# ASSIGNED TASK
Please give back word for word the lines below, from the first one through the one with "A: Within 0.1".

# GIVEN DATA
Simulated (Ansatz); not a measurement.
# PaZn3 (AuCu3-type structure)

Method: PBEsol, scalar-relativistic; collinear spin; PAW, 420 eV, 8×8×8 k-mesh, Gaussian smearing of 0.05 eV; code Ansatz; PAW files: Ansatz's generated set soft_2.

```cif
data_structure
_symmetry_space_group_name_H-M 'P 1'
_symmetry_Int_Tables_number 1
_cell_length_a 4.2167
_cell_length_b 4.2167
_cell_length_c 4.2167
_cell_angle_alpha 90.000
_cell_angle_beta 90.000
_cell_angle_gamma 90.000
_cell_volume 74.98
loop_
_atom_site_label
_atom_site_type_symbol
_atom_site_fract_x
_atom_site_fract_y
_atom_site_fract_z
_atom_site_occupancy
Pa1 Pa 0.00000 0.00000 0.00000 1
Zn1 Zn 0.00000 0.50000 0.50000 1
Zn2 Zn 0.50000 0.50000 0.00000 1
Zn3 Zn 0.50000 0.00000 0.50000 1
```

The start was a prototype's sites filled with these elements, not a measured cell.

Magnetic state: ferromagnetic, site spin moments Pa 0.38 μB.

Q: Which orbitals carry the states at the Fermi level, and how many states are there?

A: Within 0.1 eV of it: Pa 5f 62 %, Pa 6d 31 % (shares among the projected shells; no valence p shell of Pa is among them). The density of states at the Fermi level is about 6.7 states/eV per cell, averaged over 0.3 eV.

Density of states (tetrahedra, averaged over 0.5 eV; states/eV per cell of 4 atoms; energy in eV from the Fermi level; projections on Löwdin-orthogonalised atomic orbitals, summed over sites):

# ANSWER SECTION
Simulated (Ansatz); not a measurement.
# PaZn3 (AuCu3-type structure)

Method: PBEsol, scalar-relativistic; collinear spin; PAW, 420 eV, 8×8×8 k-mesh, Gaussian smearing of 0.05 eV; code Ansatz; PAW files: Ansatz's generated set soft_2.

```cif
data_structure
_symmetry_space_group_name_H-M 'P 1'
_symmetry_Int_Tables_number 1
_cell_length_a 4.2167
_cell_length_b 4.2167
_cell_length_c 4.2167
_cell_angle_alpha 90.000
_cell_angle_beta 90.000
_cell_angle_gamma 90.000
_cell_volume 74.98
loop_
_atom_site_label
_atom_site_type_symbol
_atom_site_fract_x
_atom_site_fract_y
_atom_site_fract_z
_atom_site_occupancy
Pa1 Pa 0.00000 0.00000 0.00000 1
Zn1 Zn 0.00000 0.50000 0.50000 1
Zn2 Zn 0.50000 0.50000 0.00000 1
Zn3 Zn 0.50000 0.00000 0.50000 1
```

The start was a prototype's sites filled with these elements, not a measured cell.

Magnetic state: ferromagnetic, site spin moments Pa 0.38 μB.

Q: Which orbitals carry the states at the Fermi level, and how many states are there?

A: Within 0.1 eV of it: Pa 5f 62 %, Pa 6d 31 % (shares among the projected shells; no valence p shell of Pa is among them). The density of states at the Fermi level is about 6.7 states/eV per cell, averaged over 0.3 eV.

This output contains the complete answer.